> _PROVIDED DATA_
◆ ◆ ◆ ◆ ◆ ◆ ◆

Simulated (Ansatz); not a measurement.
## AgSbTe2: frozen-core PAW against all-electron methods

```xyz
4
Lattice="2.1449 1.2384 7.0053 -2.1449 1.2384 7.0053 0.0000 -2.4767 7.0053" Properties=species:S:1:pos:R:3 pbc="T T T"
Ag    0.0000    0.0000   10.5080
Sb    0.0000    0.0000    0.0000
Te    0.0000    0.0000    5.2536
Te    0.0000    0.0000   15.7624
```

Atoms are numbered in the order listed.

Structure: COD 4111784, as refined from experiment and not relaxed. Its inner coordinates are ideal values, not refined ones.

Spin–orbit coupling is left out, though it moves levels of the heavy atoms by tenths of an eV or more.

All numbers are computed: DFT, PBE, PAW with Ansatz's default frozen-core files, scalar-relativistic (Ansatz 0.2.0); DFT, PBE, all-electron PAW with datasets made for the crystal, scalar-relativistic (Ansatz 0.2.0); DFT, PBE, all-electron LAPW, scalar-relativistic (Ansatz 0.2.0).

◆ ◆ ◆ ◆ ◆ ◆ ◆

> _ACTIVITY_
Once you have read the records above, write them out again exactly.

> _WRITTEN ANSWER_
Simulated (Ansatz); not a measurement.
## AgSbTe2: frozen-core PAW against all-electron methods

```xyz
4
Lattice="2.1449 1.2384 7.0053 -2.1449 1.2384 7.0053 0.0000 -2.4767 7.0053" Properties=species:S:1:pos:R:3 pbc="T T T"
Ag    0.0000    0.0000   10.5080
Sb    0.0000    0.0000    0.0000
Te    0.0000    0.0000    5.2536
Te    0.0000    0.0000   15.7624
```

Atoms are numbered in the order listed.

Structure: COD 4111784, as refined from experiment and not relaxed. Its inner coordinates are ideal values, not refined ones.

Spin–orbit coupling is left out, though it moves levels of the heavy atoms by tenths of an eV or more.

All numbers are computed: DFT, PBE, PAW with Ansatz's default frozen-core files, scalar-relativistic (Ansatz 0.2.0); DFT, PBE, all-electron PAW with datasets made for the crystal, scalar-relativistic (Ansatz 0.2.0); DFT, PBE, all-electron LAPW, scalar-relativistic (Ansatz 0.2.0).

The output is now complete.